ASSIGNMENT> Lines from the beginning of the data below through the one containing "330 | 700 |" are to be printed exactly as they appear.

RAW DATA>
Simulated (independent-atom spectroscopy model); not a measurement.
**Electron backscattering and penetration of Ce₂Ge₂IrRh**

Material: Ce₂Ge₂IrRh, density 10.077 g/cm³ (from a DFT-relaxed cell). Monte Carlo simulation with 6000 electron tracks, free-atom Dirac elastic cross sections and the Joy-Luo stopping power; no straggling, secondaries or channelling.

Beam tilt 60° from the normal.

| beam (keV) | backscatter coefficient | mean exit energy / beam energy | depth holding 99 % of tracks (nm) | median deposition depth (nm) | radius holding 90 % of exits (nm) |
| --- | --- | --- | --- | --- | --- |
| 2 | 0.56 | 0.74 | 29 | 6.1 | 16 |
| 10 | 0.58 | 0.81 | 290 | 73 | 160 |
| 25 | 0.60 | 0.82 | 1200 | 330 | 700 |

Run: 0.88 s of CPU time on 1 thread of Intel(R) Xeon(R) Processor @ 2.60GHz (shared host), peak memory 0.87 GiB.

WORKED SOLUTION>
Simulated (independent-atom spectroscopy model); not a measurement.
**Electron backscattering and penetration of Ce₂Ge₂IrRh**

Material: Ce₂Ge₂IrRh, density 10.077 g/cm³ (from a DFT-relaxed cell). Monte Carlo simulation with 6000 electron tracks, free-atom Dirac elastic cross sections and the Joy-Luo stopping power; no straggling, secondaries or channelling.

Beam tilt 60° from the normal.

| beam (keV) | backscatter coefficient | mean exit energy / beam energy | depth holding 99 % of tracks (nm) | median deposition depth (nm) | radius holding 90 % of exits (nm) |
| --- | --- | --- | --- | --- | --- |
| 2 | 0.56 | 0.74 | 29 | 6.1 | 16 |
| 10 | 0.58 | 0.81 | 290 | 73 | 160 |
| 25 | 0.60 | 0.82 | 1200 | 330 | 700 |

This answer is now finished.